Only the lines from the first line of the records through the line containing "All numbers come" belong in the answer. Copy them exactly.

====== RECORDS SUPPLIED ======

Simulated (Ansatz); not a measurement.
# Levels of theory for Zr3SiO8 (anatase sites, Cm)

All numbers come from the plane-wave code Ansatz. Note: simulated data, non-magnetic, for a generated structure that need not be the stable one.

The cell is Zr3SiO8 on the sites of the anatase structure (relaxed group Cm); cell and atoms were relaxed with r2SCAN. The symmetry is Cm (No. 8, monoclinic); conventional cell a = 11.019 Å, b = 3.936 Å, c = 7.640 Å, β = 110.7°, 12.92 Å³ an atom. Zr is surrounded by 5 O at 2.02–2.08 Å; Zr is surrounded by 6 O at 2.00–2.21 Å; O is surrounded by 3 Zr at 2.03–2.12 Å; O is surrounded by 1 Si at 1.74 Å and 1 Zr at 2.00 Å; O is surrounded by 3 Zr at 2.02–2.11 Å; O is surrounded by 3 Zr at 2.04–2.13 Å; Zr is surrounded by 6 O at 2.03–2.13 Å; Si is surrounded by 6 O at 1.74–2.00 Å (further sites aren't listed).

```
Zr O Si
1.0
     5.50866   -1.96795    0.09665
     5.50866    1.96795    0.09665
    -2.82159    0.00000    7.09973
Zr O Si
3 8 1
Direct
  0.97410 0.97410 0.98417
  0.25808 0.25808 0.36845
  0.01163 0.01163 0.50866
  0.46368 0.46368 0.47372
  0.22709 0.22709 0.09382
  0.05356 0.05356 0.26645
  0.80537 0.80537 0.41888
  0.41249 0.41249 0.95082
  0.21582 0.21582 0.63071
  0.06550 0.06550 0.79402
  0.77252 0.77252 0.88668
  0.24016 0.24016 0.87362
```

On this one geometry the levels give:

======

• _ANSWER SPACE_
Simulated (Ansatz); not a measurement.
# Levels of theory for Zr3SiO8 (anatase sites, Cm)

All numbers come from the plane-wave code Ansatz. Note: simulated data, non-magnetic, for a generated structure that need not be the stable one.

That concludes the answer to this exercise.